*** Block opens ***

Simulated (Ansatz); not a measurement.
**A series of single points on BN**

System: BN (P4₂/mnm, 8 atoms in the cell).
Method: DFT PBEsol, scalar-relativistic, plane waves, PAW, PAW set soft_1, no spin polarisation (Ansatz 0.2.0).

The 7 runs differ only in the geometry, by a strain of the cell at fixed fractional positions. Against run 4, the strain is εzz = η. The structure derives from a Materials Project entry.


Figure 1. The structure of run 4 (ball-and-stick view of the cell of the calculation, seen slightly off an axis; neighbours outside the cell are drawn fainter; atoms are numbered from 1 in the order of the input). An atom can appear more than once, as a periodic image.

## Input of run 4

*** Block closes ***

Requirement: Repeat exactly the lines of the listing above, from the one with "Method: DFT PBEsol, scalar-relativistic, plane" down to the one with "The 7 runs differ"; both of those lines belong in the range.

Exercise answer:
Method: DFT PBEsol, scalar-relativistic, plane waves, PAW, PAW set soft_1, no spin polarisation (Ansatz 0.2.0).

The 7 runs differ only in the geometry, by a strain of the cell at fixed fractional positions. Against run 4, the strain is εzz = η. The structure derives from a Materials Project entry.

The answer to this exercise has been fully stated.